(Extracted entries)

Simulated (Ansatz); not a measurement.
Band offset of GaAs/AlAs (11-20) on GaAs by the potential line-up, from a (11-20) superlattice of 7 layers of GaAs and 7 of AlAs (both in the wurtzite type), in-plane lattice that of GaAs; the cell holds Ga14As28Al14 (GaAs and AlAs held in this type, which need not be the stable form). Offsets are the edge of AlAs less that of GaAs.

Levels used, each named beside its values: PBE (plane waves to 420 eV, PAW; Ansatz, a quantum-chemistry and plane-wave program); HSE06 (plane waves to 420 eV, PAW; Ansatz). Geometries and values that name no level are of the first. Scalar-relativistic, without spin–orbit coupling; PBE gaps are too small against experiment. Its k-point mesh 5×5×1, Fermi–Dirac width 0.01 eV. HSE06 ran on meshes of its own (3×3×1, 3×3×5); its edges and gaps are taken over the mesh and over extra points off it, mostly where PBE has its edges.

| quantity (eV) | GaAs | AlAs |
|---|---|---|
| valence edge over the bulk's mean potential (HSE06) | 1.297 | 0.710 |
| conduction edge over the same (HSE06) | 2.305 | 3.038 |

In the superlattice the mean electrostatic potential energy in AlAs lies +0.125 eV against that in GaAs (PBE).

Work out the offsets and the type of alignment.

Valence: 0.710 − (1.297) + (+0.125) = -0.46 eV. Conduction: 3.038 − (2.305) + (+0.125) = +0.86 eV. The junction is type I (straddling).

(End Extracted entries)

**Brief**
What is needed here is an exact copy of all the records above.

**Exercise result**
Simulated (Ansatz); not a measurement.
Band offset of GaAs/AlAs (11-20) on GaAs by the potential line-up, from a (11-20) superlattice of 7 layers of GaAs and 7 of AlAs (both in the wurtzite type), in-plane lattice that of GaAs; the cell holds Ga14As28Al14 (GaAs and AlAs held in this type, which need not be the stable form). Offsets are the edge of AlAs less that of GaAs.

Levels used, each named beside its values: PBE (plane waves to 420 eV, PAW; Ansatz, a quantum-chemistry and plane-wave program); HSE06 (plane waves to 420 eV, PAW; Ansatz). Geometries and values that name no level are of the first. Scalar-relativistic, without spin–orbit coupling; PBE gaps are too small against experiment. Its k-point mesh 5×5×1, Fermi–Dirac width 0.01 eV. HSE06 ran on meshes of its own (3×3×1, 3×3×5); its edges and gaps are taken over the mesh and over extra points off it, mostly where PBE has its edges.

| quantity (eV) | GaAs | AlAs |
|---|---|---|
| valence edge over the bulk's mean potential (HSE06) | 1.297 | 0.710 |
| conduction edge over the same (HSE06) | 2.305 | 3.038 |

In the superlattice the mean electrostatic potential energy in AlAs lies +0.125 eV against that in GaAs (PBE).

Work out the offsets and the type of alignment.

Valence: 0.710 − (1.297) + (+0.125) = -0.46 eV. Conduction: 3.038 − (2.305) + (+0.125) = +0.86 eV. The junction is type I (straddling).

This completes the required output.